ASSIGNMENT = Each entry below is to be copied verbatim, with no line missing.

[Opening DATA LISTING section]

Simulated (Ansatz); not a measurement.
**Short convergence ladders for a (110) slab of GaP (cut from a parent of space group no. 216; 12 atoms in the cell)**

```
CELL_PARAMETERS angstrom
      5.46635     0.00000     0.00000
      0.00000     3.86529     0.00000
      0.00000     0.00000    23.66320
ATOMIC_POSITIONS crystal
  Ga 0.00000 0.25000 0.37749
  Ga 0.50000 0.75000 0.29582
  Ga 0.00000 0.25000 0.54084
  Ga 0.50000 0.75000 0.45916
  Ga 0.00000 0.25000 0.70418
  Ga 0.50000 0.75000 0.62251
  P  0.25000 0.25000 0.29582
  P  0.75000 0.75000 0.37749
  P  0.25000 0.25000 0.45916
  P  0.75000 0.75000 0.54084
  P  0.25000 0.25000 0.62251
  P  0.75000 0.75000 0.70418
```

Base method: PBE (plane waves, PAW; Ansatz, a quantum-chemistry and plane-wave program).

[Closing DATA LISTING section]

EXERCISE ANSWER =
Simulated (Ansatz); not a measurement.
**Short convergence ladders for a (110) slab of GaP (cut from a parent of space group no. 216; 12 atoms in the cell)**

```
CELL_PARAMETERS angstrom
      5.46635     0.00000     0.00000
      0.00000     3.86529     0.00000
      0.00000     0.00000    23.66320
ATOMIC_POSITIONS crystal
  Ga 0.00000 0.25000 0.37749
  Ga 0.50000 0.75000 0.29582
  Ga 0.00000 0.25000 0.54084
  Ga 0.50000 0.75000 0.45916
  Ga 0.00000 0.25000 0.70418
  Ga 0.50000 0.75000 0.62251
  P  0.25000 0.25000 0.29582
  P  0.75000 0.75000 0.37749
  P  0.25000 0.25000 0.45916
  P  0.75000 0.75000 0.54084
  P  0.25000 0.25000 0.62251
  P  0.75000 0.75000 0.70418
```

Base method: PBE (plane waves, PAW; Ansatz, a quantum-chemistry and plane-wave program).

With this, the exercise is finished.